Action item
Print the data that follows again, keeping every line exact.

┄┄┄┄┄┄

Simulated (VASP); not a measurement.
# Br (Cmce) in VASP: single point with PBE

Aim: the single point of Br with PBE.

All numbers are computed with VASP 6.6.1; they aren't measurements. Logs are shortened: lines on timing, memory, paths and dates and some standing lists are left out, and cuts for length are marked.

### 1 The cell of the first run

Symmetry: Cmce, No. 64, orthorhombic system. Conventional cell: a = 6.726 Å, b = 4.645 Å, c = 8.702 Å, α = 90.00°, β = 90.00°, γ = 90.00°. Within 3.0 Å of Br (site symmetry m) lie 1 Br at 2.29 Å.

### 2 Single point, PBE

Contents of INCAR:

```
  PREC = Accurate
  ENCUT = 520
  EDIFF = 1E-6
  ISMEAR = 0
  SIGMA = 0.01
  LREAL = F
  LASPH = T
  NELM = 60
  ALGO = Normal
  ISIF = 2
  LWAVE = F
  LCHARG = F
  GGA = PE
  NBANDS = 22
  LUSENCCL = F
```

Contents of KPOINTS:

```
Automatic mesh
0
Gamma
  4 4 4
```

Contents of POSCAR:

┄┄┄┄┄┄

Exercise response
Simulated (VASP); not a measurement.
# Br (Cmce) in VASP: single point with PBE

Aim: the single point of Br with PBE.

All numbers are computed with VASP 6.6.1; they aren't measurements. Logs are shortened: lines on timing, memory, paths and dates and some standing lists are left out, and cuts for length are marked.

### 1 The cell of the first run

Symmetry: Cmce, No. 64, orthorhombic system. Conventional cell: a = 6.726 Å, b = 4.645 Å, c = 8.702 Å, α = 90.00°, β = 90.00°, γ = 90.00°. Within 3.0 Å of Br (site symmetry m) lie 1 Br at 2.29 Å.

### 2 Single point, PBE

Contents of INCAR:

```
  PREC = Accurate
  ENCUT = 520
  EDIFF = 1E-6
  ISMEAR = 0
  SIGMA = 0.01
  LREAL = F
  LASPH = T
  NELM = 60
  ALGO = Normal
  ISIF = 2
  LWAVE = F
  LCHARG = F
  GGA = PE
  NBANDS = 22
  LUSENCCL = F
```

Contents of KPOINTS:

```
Automatic mesh
0
Gamma
  4 4 4
```

Contents of POSCAR:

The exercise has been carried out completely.